» **Assigned task**
Given the entries that follow, write out exactly the lines starting at the one containing "(cm⁻³) | 1.3e19 |" and ending at the one containing "Cn (cm⁶/s) | 3e-30 |", both ends included, and only those.

» **Given information**
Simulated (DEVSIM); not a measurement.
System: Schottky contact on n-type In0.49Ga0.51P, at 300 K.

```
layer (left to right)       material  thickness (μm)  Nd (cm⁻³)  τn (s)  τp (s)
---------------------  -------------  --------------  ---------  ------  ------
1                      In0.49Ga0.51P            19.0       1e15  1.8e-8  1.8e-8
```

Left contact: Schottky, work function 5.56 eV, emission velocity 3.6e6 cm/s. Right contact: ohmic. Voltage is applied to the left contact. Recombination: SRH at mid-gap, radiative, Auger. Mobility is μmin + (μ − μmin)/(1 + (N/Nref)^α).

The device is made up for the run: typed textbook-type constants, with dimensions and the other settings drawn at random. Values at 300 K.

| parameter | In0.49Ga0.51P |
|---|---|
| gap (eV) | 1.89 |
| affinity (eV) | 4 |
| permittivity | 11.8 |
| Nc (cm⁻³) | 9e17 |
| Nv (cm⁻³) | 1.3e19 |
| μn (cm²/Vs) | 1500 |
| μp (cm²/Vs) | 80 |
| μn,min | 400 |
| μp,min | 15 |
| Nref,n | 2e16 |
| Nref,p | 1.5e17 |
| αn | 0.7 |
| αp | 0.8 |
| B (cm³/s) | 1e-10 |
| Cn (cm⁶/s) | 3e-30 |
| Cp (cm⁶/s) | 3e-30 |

» **Your response**
| Nv (cm⁻³) | 1.3e19 |
| μn (cm²/Vs) | 1500 |
| μp (cm²/Vs) | 80 |
| μn,min | 400 |
| μp,min | 15 |
| Nref,n | 2e16 |
| Nref,p | 1.5e17 |
| αn | 0.7 |
| αp | 0.8 |
| B (cm³/s) | 1e-10 |
| Cn (cm⁶/s) | 3e-30 |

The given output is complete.